• LISTED RECORDS:
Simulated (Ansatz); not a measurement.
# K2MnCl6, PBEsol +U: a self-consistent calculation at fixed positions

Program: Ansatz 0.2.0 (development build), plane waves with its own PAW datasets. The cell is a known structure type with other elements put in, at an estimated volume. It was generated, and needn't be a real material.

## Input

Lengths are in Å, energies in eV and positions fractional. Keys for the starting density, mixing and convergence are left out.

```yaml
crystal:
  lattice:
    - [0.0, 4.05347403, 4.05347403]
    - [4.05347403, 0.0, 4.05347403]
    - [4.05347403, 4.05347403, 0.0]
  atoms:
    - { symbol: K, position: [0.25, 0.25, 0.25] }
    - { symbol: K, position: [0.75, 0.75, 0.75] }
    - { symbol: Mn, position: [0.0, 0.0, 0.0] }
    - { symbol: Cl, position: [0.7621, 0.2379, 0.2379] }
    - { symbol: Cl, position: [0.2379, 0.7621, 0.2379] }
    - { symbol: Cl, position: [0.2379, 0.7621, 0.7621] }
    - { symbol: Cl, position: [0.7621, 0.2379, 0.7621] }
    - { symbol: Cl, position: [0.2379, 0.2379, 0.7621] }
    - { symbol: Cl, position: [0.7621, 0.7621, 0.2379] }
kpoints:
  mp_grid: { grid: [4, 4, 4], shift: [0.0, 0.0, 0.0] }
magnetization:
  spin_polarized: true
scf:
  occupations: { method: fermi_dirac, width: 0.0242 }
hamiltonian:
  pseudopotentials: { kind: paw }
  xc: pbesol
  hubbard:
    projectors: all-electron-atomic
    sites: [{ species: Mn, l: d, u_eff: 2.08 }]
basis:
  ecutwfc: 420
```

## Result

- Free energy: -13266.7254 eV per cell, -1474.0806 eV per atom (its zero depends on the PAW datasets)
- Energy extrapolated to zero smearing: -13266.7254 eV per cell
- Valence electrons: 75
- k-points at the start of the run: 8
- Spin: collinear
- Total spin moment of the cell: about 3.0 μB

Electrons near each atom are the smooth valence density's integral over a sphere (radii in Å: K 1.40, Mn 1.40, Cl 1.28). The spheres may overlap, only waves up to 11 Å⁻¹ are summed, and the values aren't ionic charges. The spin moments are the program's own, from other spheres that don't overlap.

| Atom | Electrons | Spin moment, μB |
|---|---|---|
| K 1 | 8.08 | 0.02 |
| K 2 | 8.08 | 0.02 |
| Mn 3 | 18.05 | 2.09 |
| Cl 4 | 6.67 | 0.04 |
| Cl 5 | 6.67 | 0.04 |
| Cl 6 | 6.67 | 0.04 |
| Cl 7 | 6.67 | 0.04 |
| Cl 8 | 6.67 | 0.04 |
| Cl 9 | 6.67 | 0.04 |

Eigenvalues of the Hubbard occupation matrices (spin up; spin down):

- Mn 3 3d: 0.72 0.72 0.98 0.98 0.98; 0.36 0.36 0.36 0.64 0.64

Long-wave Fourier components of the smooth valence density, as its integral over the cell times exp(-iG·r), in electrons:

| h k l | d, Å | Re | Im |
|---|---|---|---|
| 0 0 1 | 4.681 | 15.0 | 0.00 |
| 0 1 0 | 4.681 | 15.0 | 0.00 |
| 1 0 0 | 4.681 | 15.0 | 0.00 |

• WORK TASK: Please transcribe exactly the lines above from the line that has "2 | 8.08 | 0.02 |" up to and including the line that has "- Mn 3 3d: 0.72"; no other line belongs in the answer.

• TASK RESPONSE:
| K 2 | 8.08 | 0.02 |
| Mn 3 | 18.05 | 2.09 |
| Cl 4 | 6.67 | 0.04 |
| Cl 5 | 6.67 | 0.04 |
| Cl 6 | 6.67 | 0.04 |
| Cl 7 | 6.67 | 0.04 |
| Cl 8 | 6.67 | 0.04 |
| Cl 9 | 6.67 | 0.04 |

Eigenvalues of the Hubbard occupation matrices (spin up; spin down):

- Mn 3 3d: 0.72 0.72 0.98 0.98 0.98; 0.36 0.36 0.36 0.64 0.64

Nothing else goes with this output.